◆ **Work instruction**:
Output only the lines below from the one containing "### Summary" to the one containing "104.10 a.u. |", exactly as written, both ends kept.

◆ **Provided information**:
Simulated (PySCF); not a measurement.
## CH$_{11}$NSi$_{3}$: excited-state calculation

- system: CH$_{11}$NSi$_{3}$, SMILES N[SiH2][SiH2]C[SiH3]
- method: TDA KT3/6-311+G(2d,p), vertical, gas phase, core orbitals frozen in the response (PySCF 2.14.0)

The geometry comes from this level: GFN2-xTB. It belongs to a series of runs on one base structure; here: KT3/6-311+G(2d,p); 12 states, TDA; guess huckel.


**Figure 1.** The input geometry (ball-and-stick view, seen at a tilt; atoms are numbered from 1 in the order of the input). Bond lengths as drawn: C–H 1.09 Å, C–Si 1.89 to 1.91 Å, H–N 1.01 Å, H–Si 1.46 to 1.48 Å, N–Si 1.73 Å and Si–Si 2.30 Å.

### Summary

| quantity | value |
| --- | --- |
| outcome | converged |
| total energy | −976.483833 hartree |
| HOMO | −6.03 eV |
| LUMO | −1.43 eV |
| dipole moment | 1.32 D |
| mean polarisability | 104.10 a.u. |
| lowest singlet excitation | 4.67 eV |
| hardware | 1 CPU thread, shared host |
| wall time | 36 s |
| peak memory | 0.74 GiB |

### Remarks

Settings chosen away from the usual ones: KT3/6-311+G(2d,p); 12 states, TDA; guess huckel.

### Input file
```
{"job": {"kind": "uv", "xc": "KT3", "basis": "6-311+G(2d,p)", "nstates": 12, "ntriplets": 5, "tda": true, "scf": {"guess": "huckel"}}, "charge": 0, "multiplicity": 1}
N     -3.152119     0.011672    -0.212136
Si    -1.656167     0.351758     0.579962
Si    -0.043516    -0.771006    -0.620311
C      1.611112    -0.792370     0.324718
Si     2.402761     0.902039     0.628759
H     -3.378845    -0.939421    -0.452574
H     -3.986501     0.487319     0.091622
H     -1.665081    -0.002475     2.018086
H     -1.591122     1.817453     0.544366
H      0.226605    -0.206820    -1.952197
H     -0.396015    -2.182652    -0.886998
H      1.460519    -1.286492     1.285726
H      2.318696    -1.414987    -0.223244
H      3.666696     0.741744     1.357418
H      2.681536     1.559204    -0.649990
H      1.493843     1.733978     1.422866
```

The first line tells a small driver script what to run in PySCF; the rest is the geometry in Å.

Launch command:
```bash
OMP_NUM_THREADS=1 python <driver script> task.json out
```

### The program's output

◆ **Your response**:
### Summary

| quantity | value |
| --- | --- |
| outcome | converged |
| total energy | −976.483833 hartree |
| HOMO | −6.03 eV |
| LUMO | −1.43 eV |
| dipole moment | 1.32 D |
| mean polarisability | 104.10 a.u. |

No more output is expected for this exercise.